▼▼▼
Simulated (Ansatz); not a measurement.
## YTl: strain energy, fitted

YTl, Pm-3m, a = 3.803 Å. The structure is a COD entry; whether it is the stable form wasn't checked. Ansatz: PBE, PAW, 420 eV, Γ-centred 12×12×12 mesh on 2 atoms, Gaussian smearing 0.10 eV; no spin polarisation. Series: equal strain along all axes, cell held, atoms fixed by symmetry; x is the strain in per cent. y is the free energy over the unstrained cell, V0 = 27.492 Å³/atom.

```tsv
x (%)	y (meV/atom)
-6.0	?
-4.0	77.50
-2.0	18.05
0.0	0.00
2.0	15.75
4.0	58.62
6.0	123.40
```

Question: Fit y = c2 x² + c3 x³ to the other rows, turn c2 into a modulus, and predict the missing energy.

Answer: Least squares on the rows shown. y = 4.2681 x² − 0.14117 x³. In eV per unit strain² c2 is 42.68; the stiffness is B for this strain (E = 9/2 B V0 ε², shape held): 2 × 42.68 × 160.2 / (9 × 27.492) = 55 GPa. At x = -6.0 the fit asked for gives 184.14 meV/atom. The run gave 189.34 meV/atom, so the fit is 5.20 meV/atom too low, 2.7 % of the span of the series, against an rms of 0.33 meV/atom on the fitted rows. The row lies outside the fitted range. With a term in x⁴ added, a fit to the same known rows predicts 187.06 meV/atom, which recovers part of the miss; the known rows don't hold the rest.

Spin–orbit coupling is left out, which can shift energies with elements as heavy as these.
▲▲▲

## Assignment
Using the data above, repeat exactly the lines that begin at the line with "YTl, Pm-3m, a" and end at the line with "Question: Fit y", both ends included.

## Exercise solution
YTl, Pm-3m, a = 3.803 Å. The structure is a COD entry; whether it is the stable form wasn't checked. Ansatz: PBE, PAW, 420 eV, Γ-centred 12×12×12 mesh on 2 atoms, Gaussian smearing 0.10 eV; no spin polarisation. Series: equal strain along all axes, cell held, atoms fixed by symmetry; x is the strain in per cent. y is the free energy over the unstrained cell, V0 = 27.492 Å³/atom.

```tsv
x (%)	y (meV/atom)
-6.0	?
-4.0	77.50
-2.0	18.05
0.0	0.00
2.0	15.75
4.0	58.62
6.0	123.40
```

Question: Fit y = c2 x² + c3 x³ to the other rows, turn c2 into a modulus, and predict the missing energy.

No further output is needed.